### Work order
The response must be a precise copy of the records that follow.

*** Extracted material

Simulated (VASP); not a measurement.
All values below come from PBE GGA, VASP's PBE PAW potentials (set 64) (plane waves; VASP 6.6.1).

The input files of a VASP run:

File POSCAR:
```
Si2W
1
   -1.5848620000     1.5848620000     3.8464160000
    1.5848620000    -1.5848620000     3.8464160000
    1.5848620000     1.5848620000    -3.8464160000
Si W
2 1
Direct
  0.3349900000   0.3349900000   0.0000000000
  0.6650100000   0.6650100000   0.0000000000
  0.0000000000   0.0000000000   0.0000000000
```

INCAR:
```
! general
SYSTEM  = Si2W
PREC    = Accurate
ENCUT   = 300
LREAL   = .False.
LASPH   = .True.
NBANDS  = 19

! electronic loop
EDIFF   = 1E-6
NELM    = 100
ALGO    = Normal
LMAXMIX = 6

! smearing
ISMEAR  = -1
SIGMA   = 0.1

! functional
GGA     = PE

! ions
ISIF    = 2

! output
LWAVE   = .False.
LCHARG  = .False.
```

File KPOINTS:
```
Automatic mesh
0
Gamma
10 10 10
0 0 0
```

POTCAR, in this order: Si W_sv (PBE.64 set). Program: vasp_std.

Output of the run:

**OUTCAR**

******

### Written answer
Simulated (VASP); not a measurement.
All values below come from PBE GGA, VASP's PBE PAW potentials (set 64) (plane waves; VASP 6.6.1).

The input files of a VASP run:

File POSCAR:
```
Si2W
1
   -1.5848620000     1.5848620000     3.8464160000
    1.5848620000    -1.5848620000     3.8464160000
    1.5848620000     1.5848620000    -3.8464160000
Si W
2 1
Direct
  0.3349900000   0.3349900000   0.0000000000
  0.6650100000   0.6650100000   0.0000000000
  0.0000000000   0.0000000000   0.0000000000
```

INCAR:
```
! general
SYSTEM  = Si2W
PREC    = Accurate
ENCUT   = 300
LREAL   = .False.
LASPH   = .True.
NBANDS  = 19

! electronic loop
EDIFF   = 1E-6
NELM    = 100
ALGO    = Normal
LMAXMIX = 6

! smearing
ISMEAR  = -1
SIGMA   = 0.1

! functional
GGA     = PE

! ions
ISIF    = 2

! output
LWAVE   = .False.
LCHARG  = .False.
```

File KPOINTS:
```
Automatic mesh
0
Gamma
10 10 10
0 0 0
```

POTCAR, in this order: Si W_sv (PBE.64 set). Program: vasp_std.

Output of the run:

**OUTCAR**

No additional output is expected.